Work task
Output the entire listing without altering anything.

Dataset entries
⁂

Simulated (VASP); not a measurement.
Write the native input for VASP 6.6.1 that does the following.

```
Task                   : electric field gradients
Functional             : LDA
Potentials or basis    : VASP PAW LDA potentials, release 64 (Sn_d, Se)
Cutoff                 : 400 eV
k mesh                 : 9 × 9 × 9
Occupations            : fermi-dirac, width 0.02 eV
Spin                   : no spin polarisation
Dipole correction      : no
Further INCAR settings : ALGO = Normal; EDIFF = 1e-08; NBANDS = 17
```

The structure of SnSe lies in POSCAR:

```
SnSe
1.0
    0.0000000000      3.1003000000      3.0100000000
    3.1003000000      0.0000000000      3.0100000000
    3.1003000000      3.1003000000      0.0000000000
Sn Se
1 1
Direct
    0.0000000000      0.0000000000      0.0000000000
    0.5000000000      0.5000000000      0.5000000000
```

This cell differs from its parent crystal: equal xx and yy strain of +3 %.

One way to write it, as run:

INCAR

⁂

Response area
Simulated (VASP); not a measurement.
Write the native input for VASP 6.6.1 that does the following.

```
Task                   : electric field gradients
Functional             : LDA
Potentials or basis    : VASP PAW LDA potentials, release 64 (Sn_d, Se)
Cutoff                 : 400 eV
k mesh                 : 9 × 9 × 9
Occupations            : fermi-dirac, width 0.02 eV
Spin                   : no spin polarisation
Dipole correction      : no
Further INCAR settings : ALGO = Normal; EDIFF = 1e-08; NBANDS = 17
```

The structure of SnSe lies in POSCAR:

```
SnSe
1.0
    0.0000000000      3.1003000000      3.0100000000
    3.1003000000      0.0000000000      3.0100000000
    3.1003000000      3.1003000000      0.0000000000
Sn Se
1 1
Direct
    0.0000000000      0.0000000000      0.0000000000
    0.5000000000      0.5000000000      0.5000000000
```

This cell differs from its parent crystal: equal xx and yy strain of +3 %.

One way to write it, as run:

INCAR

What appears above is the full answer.